• _Required action_
Your task is to reproduce exactly the lines that run from the beginning of the data through the line where "## A vibration" appears.

• _Supplied data_
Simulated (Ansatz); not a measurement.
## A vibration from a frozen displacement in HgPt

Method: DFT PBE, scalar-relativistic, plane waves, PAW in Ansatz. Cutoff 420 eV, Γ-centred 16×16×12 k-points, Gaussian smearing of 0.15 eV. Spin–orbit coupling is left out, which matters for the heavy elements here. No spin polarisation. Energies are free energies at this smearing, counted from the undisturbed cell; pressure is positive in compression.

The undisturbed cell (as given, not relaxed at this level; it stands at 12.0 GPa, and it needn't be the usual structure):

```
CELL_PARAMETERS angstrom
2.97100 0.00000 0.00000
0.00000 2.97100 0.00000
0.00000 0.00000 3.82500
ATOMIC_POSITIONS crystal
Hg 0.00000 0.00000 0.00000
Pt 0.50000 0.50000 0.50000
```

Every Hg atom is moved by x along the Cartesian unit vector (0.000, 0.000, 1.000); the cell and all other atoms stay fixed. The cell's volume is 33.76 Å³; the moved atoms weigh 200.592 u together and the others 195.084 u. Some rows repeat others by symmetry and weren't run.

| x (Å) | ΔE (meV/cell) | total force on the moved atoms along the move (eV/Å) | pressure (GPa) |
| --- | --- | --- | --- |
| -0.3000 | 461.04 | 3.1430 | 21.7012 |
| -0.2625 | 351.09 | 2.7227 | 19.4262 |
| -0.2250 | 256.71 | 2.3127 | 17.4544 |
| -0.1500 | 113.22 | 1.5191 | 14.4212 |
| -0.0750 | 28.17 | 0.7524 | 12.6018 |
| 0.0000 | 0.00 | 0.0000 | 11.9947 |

• _Answer area_
Simulated (Ansatz); not a measurement.
## A vibration from a frozen displacement in HgPt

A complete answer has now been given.